REQUIRED ACTION: Set the records down once more so that they match the source word for word.

EXTRACTED DATA:
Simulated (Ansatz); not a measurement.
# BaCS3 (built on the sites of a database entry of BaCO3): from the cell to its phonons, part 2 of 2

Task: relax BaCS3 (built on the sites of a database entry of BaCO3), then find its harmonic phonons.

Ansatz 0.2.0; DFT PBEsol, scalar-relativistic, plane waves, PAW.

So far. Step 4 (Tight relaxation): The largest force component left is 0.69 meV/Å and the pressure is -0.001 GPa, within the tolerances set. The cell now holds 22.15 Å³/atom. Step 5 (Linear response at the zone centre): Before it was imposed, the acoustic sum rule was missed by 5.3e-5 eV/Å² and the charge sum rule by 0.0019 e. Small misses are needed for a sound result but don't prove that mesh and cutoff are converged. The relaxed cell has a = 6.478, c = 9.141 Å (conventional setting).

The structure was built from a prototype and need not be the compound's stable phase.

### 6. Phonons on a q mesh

ANSWER SPACE:
Simulated (Ansatz); not a measurement.
# BaCS3 (built on the sites of a database entry of BaCO3): from the cell to its phonons, part 2 of 2

Task: relax BaCS3 (built on the sites of a database entry of BaCO3), then find its harmonic phonons.

Ansatz 0.2.0; DFT PBEsol, scalar-relativistic, plane waves, PAW.

So far. Step 4 (Tight relaxation): The largest force component left is 0.69 meV/Å and the pressure is -0.001 GPa, within the tolerances set. The cell now holds 22.15 Å³/atom. Step 5 (Linear response at the zone centre): Before it was imposed, the acoustic sum rule was missed by 5.3e-5 eV/Å² and the charge sum rule by 0.0019 e. Small misses are needed for a sound result but don't prove that mesh and cutoff are converged. The relaxed cell has a = 6.478, c = 9.141 Å (conventional setting).

The structure was built from a prototype and need not be the compound's stable phase.

### 6. Phonons on a q mesh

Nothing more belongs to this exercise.